→ WORK ITEM: Return the whole listing exactly as written.

··· RECORDS SHOWN

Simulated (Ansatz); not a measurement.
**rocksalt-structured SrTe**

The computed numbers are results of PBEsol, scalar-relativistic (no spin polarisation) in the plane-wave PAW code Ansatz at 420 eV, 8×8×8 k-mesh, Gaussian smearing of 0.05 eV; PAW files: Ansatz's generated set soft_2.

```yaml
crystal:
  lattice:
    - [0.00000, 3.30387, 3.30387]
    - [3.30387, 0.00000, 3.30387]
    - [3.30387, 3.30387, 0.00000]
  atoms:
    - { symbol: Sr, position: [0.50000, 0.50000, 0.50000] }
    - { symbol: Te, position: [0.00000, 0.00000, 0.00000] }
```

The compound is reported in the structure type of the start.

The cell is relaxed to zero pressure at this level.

······

→ TASK OUTPUT:
Simulated (Ansatz); not a measurement.
**rocksalt-structured SrTe**

The computed numbers are results of PBEsol, scalar-relativistic (no spin polarisation) in the plane-wave PAW code Ansatz at 420 eV, 8×8×8 k-mesh, Gaussian smearing of 0.05 eV; PAW files: Ansatz's generated set soft_2.

```yaml
crystal:
  lattice:
    - [0.00000, 3.30387, 3.30387]
    - [3.30387, 0.00000, 3.30387]
    - [3.30387, 3.30387, 0.00000]
  atoms:
    - { symbol: Sr, position: [0.50000, 0.50000, 0.50000] }
    - { symbol: Te, position: [0.00000, 0.00000, 0.00000] }
```

The compound is reported in the structure type of the start.

The cell is relaxed to zero pressure at this level.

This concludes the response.